§ Brief: Please copy out the entries until you have copied the line that contains "Calculated: angle-resolved photoelectron", beginning with the first line.

§ Record extracts:
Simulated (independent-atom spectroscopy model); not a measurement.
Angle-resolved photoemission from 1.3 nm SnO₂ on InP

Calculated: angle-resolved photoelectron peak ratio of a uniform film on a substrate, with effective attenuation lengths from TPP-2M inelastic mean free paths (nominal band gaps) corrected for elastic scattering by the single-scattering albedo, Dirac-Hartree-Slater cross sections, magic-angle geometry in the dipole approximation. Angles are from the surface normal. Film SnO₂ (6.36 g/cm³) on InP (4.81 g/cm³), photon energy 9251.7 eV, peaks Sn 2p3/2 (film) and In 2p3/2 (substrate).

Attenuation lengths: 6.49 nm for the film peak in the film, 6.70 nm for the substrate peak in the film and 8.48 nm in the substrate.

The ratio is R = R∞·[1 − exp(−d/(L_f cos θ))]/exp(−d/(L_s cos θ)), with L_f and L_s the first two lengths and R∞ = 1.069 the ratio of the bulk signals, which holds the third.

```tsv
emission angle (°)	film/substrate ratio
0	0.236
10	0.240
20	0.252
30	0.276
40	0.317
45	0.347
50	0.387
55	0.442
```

§ Answer section:
Simulated (independent-atom spectroscopy model); not a measurement.
Angle-resolved photoemission from 1.3 nm SnO₂ on InP

Calculated: angle-resolved photoelectron peak ratio of a uniform film on a substrate, with effective attenuation lengths from TPP-2M inelastic mean free paths (nominal band gaps) corrected for elastic scattering by the single-scattering albedo, Dirac-Hartree-Slater cross sections, magic-angle geometry in the dipole approximation. Angles are from the surface normal. Film SnO₂ (6.36 g/cm³) on InP (4.81 g/cm³), photon energy 9251.7 eV, peaks Sn 2p3/2 (film) and In 2p3/2 (substrate).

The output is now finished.